**WORK ITEM:**
From the records below, copy out exactly the lines from the one containing "Atom numbers follow the list: Ag1, Br2." to the one containing "The cell is", both included. Add nothing else.

**RECORD SET:**
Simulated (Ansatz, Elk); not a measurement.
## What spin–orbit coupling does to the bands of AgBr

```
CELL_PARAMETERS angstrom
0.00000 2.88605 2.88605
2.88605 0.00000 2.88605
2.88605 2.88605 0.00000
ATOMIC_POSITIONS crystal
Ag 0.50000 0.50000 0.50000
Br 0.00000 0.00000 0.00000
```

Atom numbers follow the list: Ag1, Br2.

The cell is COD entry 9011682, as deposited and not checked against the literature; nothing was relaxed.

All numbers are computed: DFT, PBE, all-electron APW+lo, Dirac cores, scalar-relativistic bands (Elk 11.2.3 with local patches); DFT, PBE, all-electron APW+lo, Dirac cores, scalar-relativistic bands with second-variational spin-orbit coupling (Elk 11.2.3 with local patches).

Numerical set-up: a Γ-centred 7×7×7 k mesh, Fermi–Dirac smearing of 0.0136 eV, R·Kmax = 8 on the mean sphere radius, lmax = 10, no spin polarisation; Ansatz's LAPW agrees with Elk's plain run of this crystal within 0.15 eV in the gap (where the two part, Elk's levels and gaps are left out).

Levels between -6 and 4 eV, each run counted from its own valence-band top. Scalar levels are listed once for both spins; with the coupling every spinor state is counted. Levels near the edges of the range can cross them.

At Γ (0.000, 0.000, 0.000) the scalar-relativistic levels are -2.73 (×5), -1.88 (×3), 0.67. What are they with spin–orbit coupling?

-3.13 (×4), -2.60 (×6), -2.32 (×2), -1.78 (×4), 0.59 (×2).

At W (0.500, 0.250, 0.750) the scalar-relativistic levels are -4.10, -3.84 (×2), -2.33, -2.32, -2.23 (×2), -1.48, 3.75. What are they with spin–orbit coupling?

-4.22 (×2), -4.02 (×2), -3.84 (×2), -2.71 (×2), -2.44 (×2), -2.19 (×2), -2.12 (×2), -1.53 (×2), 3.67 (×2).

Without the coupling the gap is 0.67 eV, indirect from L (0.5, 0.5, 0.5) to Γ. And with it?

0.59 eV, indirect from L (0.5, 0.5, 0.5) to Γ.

**TASK SOLUTION:**
Atom numbers follow the list: Ag1, Br2.

The cell is COD entry 9011682, as deposited and not checked against the literature; nothing was relaxed.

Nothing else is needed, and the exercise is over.